Data supplied:
◆ ◆ ◆

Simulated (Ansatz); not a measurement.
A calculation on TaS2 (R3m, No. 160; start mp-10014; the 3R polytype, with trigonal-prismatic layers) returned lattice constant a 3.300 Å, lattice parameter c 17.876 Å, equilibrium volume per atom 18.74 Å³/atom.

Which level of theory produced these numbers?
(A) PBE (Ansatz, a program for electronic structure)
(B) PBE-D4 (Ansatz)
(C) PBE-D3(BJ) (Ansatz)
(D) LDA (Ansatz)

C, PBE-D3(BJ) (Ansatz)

◆ ◆ ◆

Work item: Print every record exactly as it was given.

Exercise answer:
Simulated (Ansatz); not a measurement.
A calculation on TaS2 (R3m, No. 160; start mp-10014; the 3R polytype, with trigonal-prismatic layers) returned lattice constant a 3.300 Å, lattice parameter c 17.876 Å, equilibrium volume per atom 18.74 Å³/atom.

Which level of theory produced these numbers?
(A) PBE (Ansatz, a program for electronic structure)
(B) PBE-D4 (Ansatz)
(C) PBE-D3(BJ) (Ansatz)
(D) LDA (Ansatz)

C, PBE-D3(BJ) (Ansatz)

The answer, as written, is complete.